*** Block opens ***

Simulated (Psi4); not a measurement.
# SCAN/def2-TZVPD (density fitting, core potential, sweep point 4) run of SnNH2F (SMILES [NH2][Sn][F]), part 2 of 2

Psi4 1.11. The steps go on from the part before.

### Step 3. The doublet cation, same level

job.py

*** Block closes ***

Starting at the first line of the data above, please restate word for word every line up to and including the one that holds "### Step 3. The doublet cation, same level", and add nothing else.

Simulated (Psi4); not a measurement.
# SCAN/def2-TZVPD (density fitting, core potential, sweep point 4) run of SnNH2F (SMILES [NH2][Sn][F]), part 2 of 2

Psi4 1.11. The steps go on from the part before.

### Step 3. The doublet cation, same level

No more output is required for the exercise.